--------------------------------------------------

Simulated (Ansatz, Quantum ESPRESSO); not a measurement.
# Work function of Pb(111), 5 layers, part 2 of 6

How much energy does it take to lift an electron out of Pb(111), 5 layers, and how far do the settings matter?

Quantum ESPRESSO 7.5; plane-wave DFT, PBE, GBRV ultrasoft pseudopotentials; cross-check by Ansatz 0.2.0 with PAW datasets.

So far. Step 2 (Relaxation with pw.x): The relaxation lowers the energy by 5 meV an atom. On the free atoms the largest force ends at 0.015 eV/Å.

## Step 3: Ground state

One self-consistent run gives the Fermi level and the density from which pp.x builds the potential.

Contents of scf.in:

--------------------------------------------------

= ASSIGNMENT =
Nothing may be left out: return each entry exactly as it reads.

= EXERCISE ANSWER =
Simulated (Ansatz, Quantum ESPRESSO); not a measurement.
# Work function of Pb(111), 5 layers, part 2 of 6

How much energy does it take to lift an electron out of Pb(111), 5 layers, and how far do the settings matter?

Quantum ESPRESSO 7.5; plane-wave DFT, PBE, GBRV ultrasoft pseudopotentials; cross-check by Ansatz 0.2.0 with PAW datasets.

So far. Step 2 (Relaxation with pw.x): The relaxation lowers the energy by 5 meV an atom. On the free atoms the largest force ends at 0.015 eV/Å.

## Step 3: Ground state

One self-consistent run gives the Fermi level and the density from which pp.x builds the potential.

Contents of scf.in:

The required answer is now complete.